==== EXCERPTED DATA ====

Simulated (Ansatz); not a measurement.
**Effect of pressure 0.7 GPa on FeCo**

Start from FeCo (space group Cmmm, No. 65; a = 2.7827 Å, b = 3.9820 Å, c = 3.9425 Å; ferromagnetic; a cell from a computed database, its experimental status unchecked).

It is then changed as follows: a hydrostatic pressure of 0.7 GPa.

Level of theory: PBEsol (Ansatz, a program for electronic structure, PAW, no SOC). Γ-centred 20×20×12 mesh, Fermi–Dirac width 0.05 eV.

====

◆ REQUIREMENT
Every line above should be retyped exactly as given.

◆ ANSWER AREA
Simulated (Ansatz); not a measurement.
**Effect of pressure 0.7 GPa on FeCo**

Start from FeCo (space group Cmmm, No. 65; a = 2.7827 Å, b = 3.9820 Å, c = 3.9425 Å; ferromagnetic; a cell from a computed database, its experimental status unchecked).

It is then changed as follows: a hydrostatic pressure of 0.7 GPa.

Level of theory: PBEsol (Ansatz, a program for electronic structure, PAW, no SOC). Γ-centred 20×20×12 mesh, Fermi–Dirac width 0.05 eV.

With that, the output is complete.